BEGIN Source information

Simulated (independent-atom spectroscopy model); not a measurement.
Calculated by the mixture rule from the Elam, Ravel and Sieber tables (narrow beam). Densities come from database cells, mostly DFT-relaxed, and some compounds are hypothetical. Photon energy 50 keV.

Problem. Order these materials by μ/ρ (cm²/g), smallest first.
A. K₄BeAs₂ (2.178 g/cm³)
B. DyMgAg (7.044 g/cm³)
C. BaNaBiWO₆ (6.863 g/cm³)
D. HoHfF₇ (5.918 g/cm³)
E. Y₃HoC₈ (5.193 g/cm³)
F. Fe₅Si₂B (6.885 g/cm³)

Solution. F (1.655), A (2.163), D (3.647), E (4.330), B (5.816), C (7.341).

END Source information

Beginning with the first line of the listing above, please write out every line exactly until you reach the line that contains "F. Fe₅Si₂B (6.885 g/cm³)", and include that one too.

Problem solution:
Simulated (independent-atom spectroscopy model); not a measurement.
Calculated by the mixture rule from the Elam, Ravel and Sieber tables (narrow beam). Densities come from database cells, mostly DFT-relaxed, and some compounds are hypothetical. Photon energy 50 keV.

Problem. Order these materials by μ/ρ (cm²/g), smallest first.
A. K₄BeAs₂ (2.178 g/cm³)
B. DyMgAg (7.044 g/cm³)
C. BaNaBiWO₆ (6.863 g/cm³)
D. HoHfF₇ (5.918 g/cm³)
E. Y₃HoC₈ (5.193 g/cm³)
F. Fe₅Si₂B (6.885 g/cm³)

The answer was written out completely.